▶ [EXERCISE] Every word of the listing must be returned. Retype it exactly.

▶ [DATASET CONTENT]
****************************************
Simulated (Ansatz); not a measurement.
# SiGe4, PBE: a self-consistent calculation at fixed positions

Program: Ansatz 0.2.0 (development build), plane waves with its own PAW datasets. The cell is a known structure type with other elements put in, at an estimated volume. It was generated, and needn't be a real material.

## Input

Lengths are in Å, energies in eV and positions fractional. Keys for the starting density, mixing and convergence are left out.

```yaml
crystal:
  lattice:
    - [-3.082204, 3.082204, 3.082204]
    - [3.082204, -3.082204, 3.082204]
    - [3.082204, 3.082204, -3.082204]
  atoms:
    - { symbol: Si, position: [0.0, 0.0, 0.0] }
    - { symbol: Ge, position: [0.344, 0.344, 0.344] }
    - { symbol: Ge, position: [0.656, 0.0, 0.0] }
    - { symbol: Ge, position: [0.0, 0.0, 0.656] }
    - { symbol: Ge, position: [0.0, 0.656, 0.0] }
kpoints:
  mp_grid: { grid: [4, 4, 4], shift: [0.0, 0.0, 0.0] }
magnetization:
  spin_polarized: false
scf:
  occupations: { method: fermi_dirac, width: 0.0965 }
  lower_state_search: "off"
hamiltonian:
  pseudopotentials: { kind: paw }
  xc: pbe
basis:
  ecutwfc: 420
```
****************************************

▶ [WRITTEN RESPONSE]
Simulated (Ansatz); not a measurement.
# SiGe4, PBE: a self-consistent calculation at fixed positions

Program: Ansatz 0.2.0 (development build), plane waves with its own PAW datasets. The cell is a known structure type with other elements put in, at an estimated volume. It was generated, and needn't be a real material.

## Input

Lengths are in Å, energies in eV and positions fractional. Keys for the starting density, mixing and convergence are left out.

```yaml
crystal:
  lattice:
    - [-3.082204, 3.082204, 3.082204]
    - [3.082204, -3.082204, 3.082204]
    - [3.082204, 3.082204, -3.082204]
  atoms:
    - { symbol: Si, position: [0.0, 0.0, 0.0] }
    - { symbol: Ge, position: [0.344, 0.344, 0.344] }
    - { symbol: Ge, position: [0.656, 0.0, 0.0] }
    - { symbol: Ge, position: [0.0, 0.0, 0.656] }
    - { symbol: Ge, position: [0.0, 0.656, 0.0] }
kpoints:
  mp_grid: { grid: [4, 4, 4], shift: [0.0, 0.0, 0.0] }
magnetization:
  spin_polarized: false
scf:
  occupations: { method: fermi_dirac, width: 0.0965 }
  lower_state_search: "off"
hamiltonian:
  pseudopotentials: { kind: paw }
  xc: pbe
basis:
  ecutwfc: 420
```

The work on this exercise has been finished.